Entries supplied:
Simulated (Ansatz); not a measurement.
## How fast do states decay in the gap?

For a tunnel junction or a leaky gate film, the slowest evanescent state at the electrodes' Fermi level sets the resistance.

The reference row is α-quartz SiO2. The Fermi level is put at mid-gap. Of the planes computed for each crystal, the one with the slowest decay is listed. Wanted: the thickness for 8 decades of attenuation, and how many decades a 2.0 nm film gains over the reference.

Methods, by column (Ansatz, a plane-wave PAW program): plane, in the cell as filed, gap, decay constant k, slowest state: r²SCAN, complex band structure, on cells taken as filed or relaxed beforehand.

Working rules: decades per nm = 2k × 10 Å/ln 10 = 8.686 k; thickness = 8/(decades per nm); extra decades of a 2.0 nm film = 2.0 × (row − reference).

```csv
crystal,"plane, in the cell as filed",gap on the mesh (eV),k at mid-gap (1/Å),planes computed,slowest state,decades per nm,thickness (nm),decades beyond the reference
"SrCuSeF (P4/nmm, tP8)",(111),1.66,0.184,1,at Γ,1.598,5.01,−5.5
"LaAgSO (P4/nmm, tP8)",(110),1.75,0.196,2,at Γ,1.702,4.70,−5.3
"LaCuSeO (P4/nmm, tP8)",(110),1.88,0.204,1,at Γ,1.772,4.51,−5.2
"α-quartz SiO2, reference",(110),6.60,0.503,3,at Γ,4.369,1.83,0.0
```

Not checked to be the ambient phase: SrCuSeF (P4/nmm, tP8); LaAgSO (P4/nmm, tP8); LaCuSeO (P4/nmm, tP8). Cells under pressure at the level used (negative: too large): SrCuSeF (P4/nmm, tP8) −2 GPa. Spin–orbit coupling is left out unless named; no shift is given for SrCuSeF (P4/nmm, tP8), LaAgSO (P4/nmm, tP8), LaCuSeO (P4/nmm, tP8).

Work order:
Lines after the one containing "The reference row" are not wanted; repeat exactly each line above from the first up to and including it.

Answer area:
Simulated (Ansatz); not a measurement.
## How fast do states decay in the gap?

For a tunnel junction or a leaky gate film, the slowest evanescent state at the electrodes' Fermi level sets the resistance.

The reference row is α-quartz SiO2. The Fermi level is put at mid-gap. Of the planes computed for each crystal, the one with the slowest decay is listed. Wanted: the thickness for 8 decades of attenuation, and how many decades a 2.0 nm film gains over the reference.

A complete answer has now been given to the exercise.